## ASSIGNED TASK
From first line to last, write out the data precisely as shown.

--- RECORDED INFORMATION Enclosed Below ---

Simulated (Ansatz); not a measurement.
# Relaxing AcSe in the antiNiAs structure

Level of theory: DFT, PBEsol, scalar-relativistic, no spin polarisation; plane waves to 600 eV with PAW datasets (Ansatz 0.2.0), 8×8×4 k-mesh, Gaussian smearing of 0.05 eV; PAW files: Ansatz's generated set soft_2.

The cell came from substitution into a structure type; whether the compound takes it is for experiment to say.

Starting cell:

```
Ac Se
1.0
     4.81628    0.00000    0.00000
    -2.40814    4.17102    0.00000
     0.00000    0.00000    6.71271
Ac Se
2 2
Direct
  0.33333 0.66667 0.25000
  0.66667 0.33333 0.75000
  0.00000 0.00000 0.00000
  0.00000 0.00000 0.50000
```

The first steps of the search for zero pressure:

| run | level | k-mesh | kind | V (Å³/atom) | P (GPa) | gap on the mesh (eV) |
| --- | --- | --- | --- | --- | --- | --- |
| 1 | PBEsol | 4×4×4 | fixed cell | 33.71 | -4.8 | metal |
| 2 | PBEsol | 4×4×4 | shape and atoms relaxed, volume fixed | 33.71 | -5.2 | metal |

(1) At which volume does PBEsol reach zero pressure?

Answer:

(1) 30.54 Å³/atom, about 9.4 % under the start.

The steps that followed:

--- End of Enclosed RECORDED INFORMATION ---

## EXERCISE SOLUTION
Simulated (Ansatz); not a measurement.
# Relaxing AcSe in the antiNiAs structure

Level of theory: DFT, PBEsol, scalar-relativistic, no spin polarisation; plane waves to 600 eV with PAW datasets (Ansatz 0.2.0), 8×8×4 k-mesh, Gaussian smearing of 0.05 eV; PAW files: Ansatz's generated set soft_2.

The cell came from substitution into a structure type; whether the compound takes it is for experiment to say.

Starting cell:

```
Ac Se
1.0
     4.81628    0.00000    0.00000
    -2.40814    4.17102    0.00000
     0.00000    0.00000    6.71271
Ac Se
2 2
Direct
  0.33333 0.66667 0.25000
  0.66667 0.33333 0.75000
  0.00000 0.00000 0.00000
  0.00000 0.00000 0.50000
```

The first steps of the search for zero pressure:

| run | level | k-mesh | kind | V (Å³/atom) | P (GPa) | gap on the mesh (eV) |
| --- | --- | --- | --- | --- | --- | --- |
| 1 | PBEsol | 4×4×4 | fixed cell | 33.71 | -4.8 | metal |
| 2 | PBEsol | 4×4×4 | shape and atoms relaxed, volume fixed | 33.71 | -5.2 | metal |

(1) At which volume does PBEsol reach zero pressure?

Answer:

(1) 30.54 Å³/atom, about 9.4 % under the start.

The steps that followed:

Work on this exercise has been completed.